Available data -
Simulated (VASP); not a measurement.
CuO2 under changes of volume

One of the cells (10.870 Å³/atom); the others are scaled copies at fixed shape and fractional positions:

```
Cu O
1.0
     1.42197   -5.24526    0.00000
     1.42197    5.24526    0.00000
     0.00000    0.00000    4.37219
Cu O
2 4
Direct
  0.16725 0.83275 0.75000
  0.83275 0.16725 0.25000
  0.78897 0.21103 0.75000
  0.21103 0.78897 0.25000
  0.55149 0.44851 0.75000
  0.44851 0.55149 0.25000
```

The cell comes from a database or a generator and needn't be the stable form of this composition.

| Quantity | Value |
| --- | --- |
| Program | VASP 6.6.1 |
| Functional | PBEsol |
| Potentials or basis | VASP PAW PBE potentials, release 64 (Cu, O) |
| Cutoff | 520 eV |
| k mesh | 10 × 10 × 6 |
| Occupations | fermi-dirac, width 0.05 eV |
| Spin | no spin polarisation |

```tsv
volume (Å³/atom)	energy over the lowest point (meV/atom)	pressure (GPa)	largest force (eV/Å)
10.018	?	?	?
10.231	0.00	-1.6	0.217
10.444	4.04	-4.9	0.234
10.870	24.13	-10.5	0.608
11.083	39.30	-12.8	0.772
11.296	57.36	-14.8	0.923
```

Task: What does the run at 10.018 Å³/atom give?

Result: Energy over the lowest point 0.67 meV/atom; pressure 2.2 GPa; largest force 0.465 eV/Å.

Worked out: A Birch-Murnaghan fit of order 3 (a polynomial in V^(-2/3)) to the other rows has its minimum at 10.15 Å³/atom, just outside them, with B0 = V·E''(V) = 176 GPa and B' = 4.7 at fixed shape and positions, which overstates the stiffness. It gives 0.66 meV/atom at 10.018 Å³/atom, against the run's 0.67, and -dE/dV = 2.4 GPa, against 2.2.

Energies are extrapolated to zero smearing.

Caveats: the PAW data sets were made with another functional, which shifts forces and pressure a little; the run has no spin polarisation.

Task item -
Above are the lines; repeat exactly the ones from the line containing "64 (Cu, O) |" down to the line containing "Energies are extrapolated to zero smearing.", both inclusive.

Your solution -
| Potentials or basis | VASP PAW PBE potentials, release 64 (Cu, O) |
| Cutoff | 520 eV |
| k mesh | 10 × 10 × 6 |
| Occupations | fermi-dirac, width 0.05 eV |
| Spin | no spin polarisation |

```tsv
volume (Å³/atom)	energy over the lowest point (meV/atom)	pressure (GPa)	largest force (eV/Å)
10.018	?	?	?
10.231	0.00	-1.6	0.217
10.444	4.04	-4.9	0.234
10.870	24.13	-10.5	0.608
11.083	39.30	-12.8	0.772
11.296	57.36	-14.8	0.923
```

Task: What does the run at 10.018 Å³/atom give?

Result: Energy over the lowest point 0.67 meV/atom; pressure 2.2 GPa; largest force 0.465 eV/Å.

Worked out: A Birch-Murnaghan fit of order 3 (a polynomial in V^(-2/3)) to the other rows has its minimum at 10.15 Å³/atom, just outside them, with B0 = V·E''(V) = 176 GPa and B' = 4.7 at fixed shape and positions, which overstates the stiffness. It gives 0.66 meV/atom at 10.018 Å³/atom, against the run's 0.67, and -dE/dV = 2.4 GPa, against 2.2.

Energies are extrapolated to zero smearing.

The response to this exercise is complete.